§ DATA SECTION:
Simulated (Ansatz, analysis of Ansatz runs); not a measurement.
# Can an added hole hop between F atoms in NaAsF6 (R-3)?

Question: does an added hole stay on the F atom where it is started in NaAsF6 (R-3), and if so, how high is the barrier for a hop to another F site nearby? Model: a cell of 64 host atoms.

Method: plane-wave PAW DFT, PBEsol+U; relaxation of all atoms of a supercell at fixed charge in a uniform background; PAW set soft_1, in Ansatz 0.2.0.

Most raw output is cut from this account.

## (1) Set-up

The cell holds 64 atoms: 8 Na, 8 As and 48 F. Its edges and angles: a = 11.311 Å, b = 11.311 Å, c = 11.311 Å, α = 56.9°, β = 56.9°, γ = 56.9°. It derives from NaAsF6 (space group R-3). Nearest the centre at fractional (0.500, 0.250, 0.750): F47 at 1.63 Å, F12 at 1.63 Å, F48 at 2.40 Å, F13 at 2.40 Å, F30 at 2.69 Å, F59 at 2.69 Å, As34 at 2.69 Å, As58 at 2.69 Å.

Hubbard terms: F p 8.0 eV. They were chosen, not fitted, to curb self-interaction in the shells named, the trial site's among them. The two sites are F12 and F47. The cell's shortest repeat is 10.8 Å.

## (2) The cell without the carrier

§ REQUIREMENT: Each line of the listing is to be repeated without alteration.

§ RESPONSE AREA:
Simulated (Ansatz, analysis of Ansatz runs); not a measurement.
# Can an added hole hop between F atoms in NaAsF6 (R-3)?

Question: does an added hole stay on the F atom where it is started in NaAsF6 (R-3), and if so, how high is the barrier for a hop to another F site nearby? Model: a cell of 64 host atoms.

Method: plane-wave PAW DFT, PBEsol+U; relaxation of all atoms of a supercell at fixed charge in a uniform background; PAW set soft_1, in Ansatz 0.2.0.

Most raw output is cut from this account.

## (1) Set-up

The cell holds 64 atoms: 8 Na, 8 As and 48 F. Its edges and angles: a = 11.311 Å, b = 11.311 Å, c = 11.311 Å, α = 56.9°, β = 56.9°, γ = 56.9°. It derives from NaAsF6 (space group R-3). Nearest the centre at fractional (0.500, 0.250, 0.750): F47 at 1.63 Å, F12 at 1.63 Å, F48 at 2.40 Å, F13 at 2.40 Å, F30 at 2.69 Å, F59 at 2.69 Å, As34 at 2.69 Å, As58 at 2.69 Å.

Hubbard terms: F p 8.0 eV. They were chosen, not fitted, to curb self-interaction in the shells named, the trial site's among them. The two sites are F12 and F47. The cell's shortest repeat is 10.8 Å.

## (2) The cell without the carrier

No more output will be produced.